Activity. Reproduce exactly the lines that run from the start of the records below to the line with "This step treats", inclusive.

Entries shown Block Start
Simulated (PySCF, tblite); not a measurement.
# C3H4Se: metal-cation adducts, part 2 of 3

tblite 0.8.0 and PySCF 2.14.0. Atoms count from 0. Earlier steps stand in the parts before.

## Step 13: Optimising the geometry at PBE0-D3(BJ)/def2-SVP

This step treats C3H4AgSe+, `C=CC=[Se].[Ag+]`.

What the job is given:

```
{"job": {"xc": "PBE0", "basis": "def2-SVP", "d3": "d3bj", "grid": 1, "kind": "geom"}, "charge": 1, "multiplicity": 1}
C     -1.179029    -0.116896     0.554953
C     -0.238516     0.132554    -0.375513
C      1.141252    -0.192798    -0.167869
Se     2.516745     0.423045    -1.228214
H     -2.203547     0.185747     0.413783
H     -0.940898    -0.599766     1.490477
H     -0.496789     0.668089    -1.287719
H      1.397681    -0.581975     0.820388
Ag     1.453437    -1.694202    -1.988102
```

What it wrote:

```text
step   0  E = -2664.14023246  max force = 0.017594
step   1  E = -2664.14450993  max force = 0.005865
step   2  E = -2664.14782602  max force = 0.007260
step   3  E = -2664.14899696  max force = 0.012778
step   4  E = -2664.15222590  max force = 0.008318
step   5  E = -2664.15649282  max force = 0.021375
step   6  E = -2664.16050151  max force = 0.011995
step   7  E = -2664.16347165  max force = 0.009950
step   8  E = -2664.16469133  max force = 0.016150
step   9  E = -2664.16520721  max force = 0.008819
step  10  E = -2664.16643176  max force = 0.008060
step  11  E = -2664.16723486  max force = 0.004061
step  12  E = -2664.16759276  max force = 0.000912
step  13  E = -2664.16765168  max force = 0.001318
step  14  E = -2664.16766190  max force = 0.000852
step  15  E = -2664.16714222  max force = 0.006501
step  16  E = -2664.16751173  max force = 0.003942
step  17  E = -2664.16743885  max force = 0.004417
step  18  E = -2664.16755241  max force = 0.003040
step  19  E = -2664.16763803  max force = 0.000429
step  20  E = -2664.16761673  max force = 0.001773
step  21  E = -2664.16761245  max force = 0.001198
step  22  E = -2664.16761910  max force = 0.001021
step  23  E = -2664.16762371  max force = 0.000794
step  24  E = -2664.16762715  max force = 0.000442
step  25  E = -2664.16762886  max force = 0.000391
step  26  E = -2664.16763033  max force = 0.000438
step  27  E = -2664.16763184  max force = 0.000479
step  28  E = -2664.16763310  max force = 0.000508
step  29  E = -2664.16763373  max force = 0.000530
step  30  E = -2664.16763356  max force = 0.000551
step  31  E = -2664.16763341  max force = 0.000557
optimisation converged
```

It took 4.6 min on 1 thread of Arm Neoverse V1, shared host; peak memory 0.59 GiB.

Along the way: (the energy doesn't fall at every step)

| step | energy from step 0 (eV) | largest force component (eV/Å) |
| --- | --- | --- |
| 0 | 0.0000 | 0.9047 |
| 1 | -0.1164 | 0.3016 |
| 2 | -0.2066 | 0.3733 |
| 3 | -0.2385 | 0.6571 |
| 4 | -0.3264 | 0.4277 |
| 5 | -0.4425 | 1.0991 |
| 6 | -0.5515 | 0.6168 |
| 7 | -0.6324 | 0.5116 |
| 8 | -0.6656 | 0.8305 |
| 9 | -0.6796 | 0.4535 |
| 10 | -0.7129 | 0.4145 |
Entries shown Block End

Exercise solution.
Simulated (PySCF, tblite); not a measurement.
# C3H4Se: metal-cation adducts, part 2 of 3

tblite 0.8.0 and PySCF 2.14.0. Atoms count from 0. Earlier steps stand in the parts before.

## Step 13: Optimising the geometry at PBE0-D3(BJ)/def2-SVP

This step treats C3H4AgSe+, `C=CC=[Se].[Ag+]`.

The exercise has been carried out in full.